____________

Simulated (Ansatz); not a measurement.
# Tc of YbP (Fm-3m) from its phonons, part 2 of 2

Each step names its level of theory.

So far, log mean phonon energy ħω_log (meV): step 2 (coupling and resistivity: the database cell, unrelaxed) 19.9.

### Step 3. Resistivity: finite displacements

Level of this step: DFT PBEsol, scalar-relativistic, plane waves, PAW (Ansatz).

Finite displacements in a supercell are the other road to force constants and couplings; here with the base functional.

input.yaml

____________

Work task -
All of the material is to be written out exactly.

Written solution -
Simulated (Ansatz); not a measurement.
# Tc of YbP (Fm-3m) from its phonons, part 2 of 2

Each step names its level of theory.

So far, log mean phonon energy ħω_log (meV): step 2 (coupling and resistivity: the database cell, unrelaxed) 19.9.

### Step 3. Resistivity: finite displacements

Level of this step: DFT PBEsol, scalar-relativistic, plane waves, PAW (Ansatz).

Finite displacements in a supercell are the other road to force constants and couplings; here with the base functional.

input.yaml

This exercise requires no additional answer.